************

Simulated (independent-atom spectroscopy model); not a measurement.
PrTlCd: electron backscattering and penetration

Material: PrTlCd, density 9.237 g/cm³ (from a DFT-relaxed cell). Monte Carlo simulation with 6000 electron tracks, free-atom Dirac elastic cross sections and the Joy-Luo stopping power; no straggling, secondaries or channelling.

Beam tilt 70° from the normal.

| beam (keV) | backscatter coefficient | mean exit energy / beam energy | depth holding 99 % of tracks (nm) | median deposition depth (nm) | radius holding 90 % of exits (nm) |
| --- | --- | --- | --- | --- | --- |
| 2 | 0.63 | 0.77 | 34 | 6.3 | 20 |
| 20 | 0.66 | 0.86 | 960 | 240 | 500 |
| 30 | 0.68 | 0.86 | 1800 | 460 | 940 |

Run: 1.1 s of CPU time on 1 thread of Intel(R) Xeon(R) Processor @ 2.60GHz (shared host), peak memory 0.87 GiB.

************

## Work order
Please give back, exactly as it stands above, the stretch from the line with "240 | 500 |" through the line with "460 | 940 |", and no line outside it.

## Worked solution
| 20 | 0.66 | 0.86 | 960 | 240 | 500 |
| 30 | 0.68 | 0.86 | 1800 | 460 | 940 |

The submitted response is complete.